ENTRIES SHOWN =>
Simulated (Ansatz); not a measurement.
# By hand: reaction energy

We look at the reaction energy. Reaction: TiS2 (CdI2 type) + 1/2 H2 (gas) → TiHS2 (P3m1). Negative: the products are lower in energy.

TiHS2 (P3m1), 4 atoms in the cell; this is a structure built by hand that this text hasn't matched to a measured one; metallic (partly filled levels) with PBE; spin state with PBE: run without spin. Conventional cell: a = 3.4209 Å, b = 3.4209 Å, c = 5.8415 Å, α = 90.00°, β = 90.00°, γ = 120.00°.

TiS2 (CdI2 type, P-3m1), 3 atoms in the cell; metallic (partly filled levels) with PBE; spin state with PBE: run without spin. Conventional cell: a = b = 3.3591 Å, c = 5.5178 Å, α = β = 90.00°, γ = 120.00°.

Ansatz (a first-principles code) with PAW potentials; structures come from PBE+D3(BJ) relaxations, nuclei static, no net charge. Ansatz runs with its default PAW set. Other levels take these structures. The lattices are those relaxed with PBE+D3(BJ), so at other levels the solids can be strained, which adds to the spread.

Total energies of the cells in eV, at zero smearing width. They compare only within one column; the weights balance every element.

ACTIVITY => Extract the lines of the preceding material that run from the line with "TiHS2 (P3m1), 4" through the line with "TiS2 (CdI2 type, P-3m1), 3", inclusive, reproducing them exactly and adding nothing.

ANSWER BOX =>
TiHS2 (P3m1), 4 atoms in the cell; this is a structure built by hand that this text hasn't matched to a measured one; metallic (partly filled levels) with PBE; spin state with PBE: run without spin. Conventional cell: a = 3.4209 Å, b = 3.4209 Å, c = 5.8415 Å, α = 90.00°, β = 90.00°, γ = 120.00°.

TiS2 (CdI2 type, P-3m1), 3 atoms in the cell; metallic (partly filled levels) with PBE; spin state with PBE: run without spin. Conventional cell: a = b = 3.3591 Å, c = 5.5178 Å, α = β = 90.00°, γ = 120.00°.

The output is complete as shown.